########
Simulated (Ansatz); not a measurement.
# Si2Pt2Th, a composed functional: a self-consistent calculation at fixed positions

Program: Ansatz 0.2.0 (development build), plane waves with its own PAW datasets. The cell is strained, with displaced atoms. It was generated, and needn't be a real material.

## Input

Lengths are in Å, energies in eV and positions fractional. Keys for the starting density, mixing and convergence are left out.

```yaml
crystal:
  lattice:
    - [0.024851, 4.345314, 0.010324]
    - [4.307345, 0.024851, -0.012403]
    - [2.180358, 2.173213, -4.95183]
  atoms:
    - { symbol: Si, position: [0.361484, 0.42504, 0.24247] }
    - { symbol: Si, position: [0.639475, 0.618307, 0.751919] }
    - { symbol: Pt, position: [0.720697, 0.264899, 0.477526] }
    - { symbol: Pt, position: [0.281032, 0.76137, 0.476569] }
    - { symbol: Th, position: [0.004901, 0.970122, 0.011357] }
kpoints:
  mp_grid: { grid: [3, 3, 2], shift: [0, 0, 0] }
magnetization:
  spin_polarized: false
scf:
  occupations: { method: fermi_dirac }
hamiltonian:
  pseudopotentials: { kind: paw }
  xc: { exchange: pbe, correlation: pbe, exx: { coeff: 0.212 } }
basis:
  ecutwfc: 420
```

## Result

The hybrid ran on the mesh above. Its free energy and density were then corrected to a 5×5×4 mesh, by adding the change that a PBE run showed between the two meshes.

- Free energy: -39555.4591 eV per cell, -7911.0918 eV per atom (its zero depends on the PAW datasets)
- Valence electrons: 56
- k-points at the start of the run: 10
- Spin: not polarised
########

■ **REQUIREMENT**: Copy the entries exactly, leaving no line out.

■ **TASK OUTPUT**:
Simulated (Ansatz); not a measurement.
# Si2Pt2Th, a composed functional: a self-consistent calculation at fixed positions

Program: Ansatz 0.2.0 (development build), plane waves with its own PAW datasets. The cell is strained, with displaced atoms. It was generated, and needn't be a real material.

## Input

Lengths are in Å, energies in eV and positions fractional. Keys for the starting density, mixing and convergence are left out.

```yaml
crystal:
  lattice:
    - [0.024851, 4.345314, 0.010324]
    - [4.307345, 0.024851, -0.012403]
    - [2.180358, 2.173213, -4.95183]
  atoms:
    - { symbol: Si, position: [0.361484, 0.42504, 0.24247] }
    - { symbol: Si, position: [0.639475, 0.618307, 0.751919] }
    - { symbol: Pt, position: [0.720697, 0.264899, 0.477526] }
    - { symbol: Pt, position: [0.281032, 0.76137, 0.476569] }
    - { symbol: Th, position: [0.004901, 0.970122, 0.011357] }
kpoints:
  mp_grid: { grid: [3, 3, 2], shift: [0, 0, 0] }
magnetization:
  spin_polarized: false
scf:
  occupations: { method: fermi_dirac }
hamiltonian:
  pseudopotentials: { kind: paw }
  xc: { exchange: pbe, correlation: pbe, exx: { coeff: 0.212 } }
basis:
  ecutwfc: 420
```

## Result

The hybrid ran on the mesh above. Its free energy and density were then corrected to a 5×5×4 mesh, by adding the change that a PBE run showed between the two meshes.

- Free energy: -39555.4591 eV per cell, -7911.0918 eV per atom (its zero depends on the PAW datasets)
- Valence electrons: 56
- k-points at the start of the run: 10
- Spin: not polarised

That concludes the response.